*Activity:*
The answer must be an exact copy of every record.

BEGIN Stored data

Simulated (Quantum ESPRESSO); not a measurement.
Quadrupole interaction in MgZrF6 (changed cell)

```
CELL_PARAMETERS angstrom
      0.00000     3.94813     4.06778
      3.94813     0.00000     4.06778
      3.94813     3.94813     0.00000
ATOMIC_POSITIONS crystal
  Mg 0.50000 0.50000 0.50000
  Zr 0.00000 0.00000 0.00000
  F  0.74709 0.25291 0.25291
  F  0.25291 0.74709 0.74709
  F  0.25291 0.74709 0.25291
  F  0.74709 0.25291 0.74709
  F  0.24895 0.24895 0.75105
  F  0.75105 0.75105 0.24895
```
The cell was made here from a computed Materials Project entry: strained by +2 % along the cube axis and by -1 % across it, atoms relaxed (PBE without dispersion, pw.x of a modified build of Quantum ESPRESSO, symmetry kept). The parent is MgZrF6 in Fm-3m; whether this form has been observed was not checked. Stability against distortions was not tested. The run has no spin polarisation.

END Stored data

*Solution:*
Simulated (Quantum ESPRESSO); not a measurement.
Quadrupole interaction in MgZrF6 (changed cell)

```
CELL_PARAMETERS angstrom
      0.00000     3.94813     4.06778
      3.94813     0.00000     4.06778
      3.94813     3.94813     0.00000
ATOMIC_POSITIONS crystal
  Mg 0.50000 0.50000 0.50000
  Zr 0.00000 0.00000 0.00000
  F  0.74709 0.25291 0.25291
  F  0.25291 0.74709 0.74709
  F  0.25291 0.74709 0.25291
  F  0.74709 0.25291 0.74709
  F  0.24895 0.24895 0.75105
  F  0.75105 0.75105 0.24895
```
The cell was made here from a computed Materials Project entry: strained by +2 % along the cube axis and by -1 % across it, atoms relaxed (PBE without dispersion, pw.x of a modified build of Quantum ESPRESSO, symmetry kept). The parent is MgZrF6 in Fm-3m; whether this form has been observed was not checked. Stability against distortions was not tested. The run has no spin polarisation.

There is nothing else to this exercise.